**Work item**
Up to and including the line containing "It starts at", retype each line of the listing below exactly, beginning with the first.

»»

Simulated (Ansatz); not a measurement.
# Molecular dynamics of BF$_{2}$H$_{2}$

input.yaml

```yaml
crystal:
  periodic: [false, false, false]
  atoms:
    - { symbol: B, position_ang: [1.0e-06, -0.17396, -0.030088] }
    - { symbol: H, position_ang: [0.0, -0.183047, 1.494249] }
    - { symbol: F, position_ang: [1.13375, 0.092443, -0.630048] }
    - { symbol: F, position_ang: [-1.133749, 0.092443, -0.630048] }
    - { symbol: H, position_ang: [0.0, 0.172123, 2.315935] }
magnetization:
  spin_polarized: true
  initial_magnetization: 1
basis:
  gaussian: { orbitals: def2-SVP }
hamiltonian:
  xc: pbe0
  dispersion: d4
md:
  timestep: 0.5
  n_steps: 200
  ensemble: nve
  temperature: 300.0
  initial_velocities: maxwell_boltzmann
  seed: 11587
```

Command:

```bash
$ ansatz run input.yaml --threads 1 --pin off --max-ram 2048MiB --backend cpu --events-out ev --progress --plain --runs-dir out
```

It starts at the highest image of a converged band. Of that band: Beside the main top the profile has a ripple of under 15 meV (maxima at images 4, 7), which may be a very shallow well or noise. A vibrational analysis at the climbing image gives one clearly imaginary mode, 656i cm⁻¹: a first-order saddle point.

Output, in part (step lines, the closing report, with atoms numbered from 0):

««

**Task response**
Simulated (Ansatz); not a measurement.
# Molecular dynamics of BF$_{2}$H$_{2}$

input.yaml

```yaml
crystal:
  periodic: [false, false, false]
  atoms:
    - { symbol: B, position_ang: [1.0e-06, -0.17396, -0.030088] }
    - { symbol: H, position_ang: [0.0, -0.183047, 1.494249] }
    - { symbol: F, position_ang: [1.13375, 0.092443, -0.630048] }
    - { symbol: F, position_ang: [-1.133749, 0.092443, -0.630048] }
    - { symbol: H, position_ang: [0.0, 0.172123, 2.315935] }
magnetization:
  spin_polarized: true
  initial_magnetization: 1
basis:
  gaussian: { orbitals: def2-SVP }
hamiltonian:
  xc: pbe0
  dispersion: d4
md:
  timestep: 0.5
  n_steps: 200
  ensemble: nve
  temperature: 300.0
  initial_velocities: maxwell_boltzmann
  seed: 11587
```

Command:

```bash
$ ansatz run input.yaml --threads 1 --pin off --max-ram 2048MiB --backend cpu --events-out ev --progress --plain --runs-dir out
```

It starts at the highest image of a converged band. Of that band: Beside the main top the profile has a ripple of under 15 meV (maxima at images 4, 7), which may be a very shallow well or noise. A vibrational analysis at the climbing image gives one clearly imaginary mode, 656i cm⁻¹: a first-order saddle point.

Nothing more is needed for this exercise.